Assigned task>
Exactly as written, retype all of the records that come next.

════════════════
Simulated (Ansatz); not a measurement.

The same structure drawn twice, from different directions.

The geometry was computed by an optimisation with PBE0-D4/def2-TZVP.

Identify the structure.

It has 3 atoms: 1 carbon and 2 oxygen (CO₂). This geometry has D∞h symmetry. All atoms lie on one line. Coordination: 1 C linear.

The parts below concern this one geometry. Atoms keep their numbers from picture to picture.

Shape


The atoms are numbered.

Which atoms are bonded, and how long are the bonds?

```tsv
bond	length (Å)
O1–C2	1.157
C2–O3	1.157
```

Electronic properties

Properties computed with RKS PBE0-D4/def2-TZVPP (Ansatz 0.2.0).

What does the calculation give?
════════════════

Result>
Simulated (Ansatz); not a measurement.

The same structure drawn twice, from different directions.

The geometry was computed by an optimisation with PBE0-D4/def2-TZVP.

Identify the structure.

It has 3 atoms: 1 carbon and 2 oxygen (CO₂). This geometry has D∞h symmetry. All atoms lie on one line. Coordination: 1 C linear.

The parts below concern this one geometry. Atoms keep their numbers from picture to picture.

Shape


The atoms are numbered.

Which atoms are bonded, and how long are the bonds?

```tsv
bond	length (Å)
O1–C2	1.157
C2–O3	1.157
```

Electronic properties

Properties computed with RKS PBE0-D4/def2-TZVPP (Ansatz 0.2.0).

What does the calculation give?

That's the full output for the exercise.